◆ Supplied material
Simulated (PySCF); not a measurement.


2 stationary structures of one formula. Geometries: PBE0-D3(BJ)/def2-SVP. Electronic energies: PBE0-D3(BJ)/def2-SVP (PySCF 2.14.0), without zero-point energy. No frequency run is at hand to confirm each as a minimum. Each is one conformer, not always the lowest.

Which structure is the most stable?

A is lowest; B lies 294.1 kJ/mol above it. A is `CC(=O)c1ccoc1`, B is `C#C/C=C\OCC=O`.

◆ Activity
Exactly as written, reproduce the lines of the data above from the first line through the line where "Which structure is the most stable?" appears.

◆ Exercise output
Simulated (PySCF); not a measurement.


2 stationary structures of one formula. Geometries: PBE0-D3(BJ)/def2-SVP. Electronic energies: PBE0-D3(BJ)/def2-SVP (PySCF 2.14.0), without zero-point energy. No frequency run is at hand to confirm each as a minimum. Each is one conformer, not always the lowest.

Which structure is the most stable?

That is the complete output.